*** Opening of SOURCE DATA ***

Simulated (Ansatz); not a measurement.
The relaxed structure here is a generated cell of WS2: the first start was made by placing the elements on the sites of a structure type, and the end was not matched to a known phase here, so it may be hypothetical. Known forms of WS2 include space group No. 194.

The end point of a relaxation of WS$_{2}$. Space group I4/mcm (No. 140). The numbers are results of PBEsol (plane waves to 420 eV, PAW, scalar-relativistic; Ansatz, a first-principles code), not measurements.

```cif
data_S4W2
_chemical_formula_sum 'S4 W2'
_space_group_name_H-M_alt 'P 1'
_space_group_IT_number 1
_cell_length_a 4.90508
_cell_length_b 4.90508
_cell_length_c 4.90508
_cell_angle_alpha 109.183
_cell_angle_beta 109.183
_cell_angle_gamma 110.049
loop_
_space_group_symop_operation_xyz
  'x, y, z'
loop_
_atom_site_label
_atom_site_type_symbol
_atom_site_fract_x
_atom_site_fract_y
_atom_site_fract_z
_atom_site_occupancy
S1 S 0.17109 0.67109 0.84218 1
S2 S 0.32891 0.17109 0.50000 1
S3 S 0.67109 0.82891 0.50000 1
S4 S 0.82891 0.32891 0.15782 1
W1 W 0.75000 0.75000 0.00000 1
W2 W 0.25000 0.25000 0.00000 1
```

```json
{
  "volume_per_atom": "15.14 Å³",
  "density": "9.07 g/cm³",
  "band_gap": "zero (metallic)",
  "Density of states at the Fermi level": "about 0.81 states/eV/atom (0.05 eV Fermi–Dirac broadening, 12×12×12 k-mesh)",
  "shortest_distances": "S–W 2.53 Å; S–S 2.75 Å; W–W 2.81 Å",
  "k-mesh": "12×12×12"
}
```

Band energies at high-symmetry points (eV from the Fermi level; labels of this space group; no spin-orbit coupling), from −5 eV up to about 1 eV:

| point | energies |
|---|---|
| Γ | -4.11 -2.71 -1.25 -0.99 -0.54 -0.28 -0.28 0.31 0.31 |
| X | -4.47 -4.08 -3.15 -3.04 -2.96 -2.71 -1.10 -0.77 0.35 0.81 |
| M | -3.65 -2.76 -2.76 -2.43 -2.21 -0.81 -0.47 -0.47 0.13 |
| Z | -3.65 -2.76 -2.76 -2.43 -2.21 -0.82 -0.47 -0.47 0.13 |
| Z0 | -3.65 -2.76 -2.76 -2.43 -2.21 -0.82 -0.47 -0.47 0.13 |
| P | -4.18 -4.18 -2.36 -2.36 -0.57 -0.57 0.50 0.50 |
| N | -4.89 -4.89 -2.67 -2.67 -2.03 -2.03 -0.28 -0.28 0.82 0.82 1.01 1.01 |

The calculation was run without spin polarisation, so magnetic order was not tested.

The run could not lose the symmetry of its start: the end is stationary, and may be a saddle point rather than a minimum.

*** Close of SOURCE DATA ***

WORK ORDER:
Beginning with the line holding "0.35 0.81 |" and ending with the line holding "0.50 0.50 |", write out the stretch of material above exactly; add no further lines.

EXERCISE ANSWER:
| X | -4.47 -4.08 -3.15 -3.04 -2.96 -2.71 -1.10 -0.77 0.35 0.81 |
| M | -3.65 -2.76 -2.76 -2.43 -2.21 -0.81 -0.47 -0.47 0.13 |
| Z | -3.65 -2.76 -2.76 -2.43 -2.21 -0.82 -0.47 -0.47 0.13 |
| Z0 | -3.65 -2.76 -2.76 -2.43 -2.21 -0.82 -0.47 -0.47 0.13 |
| P | -4.18 -4.18 -2.36 -2.36 -0.57 -0.57 0.50 0.50 |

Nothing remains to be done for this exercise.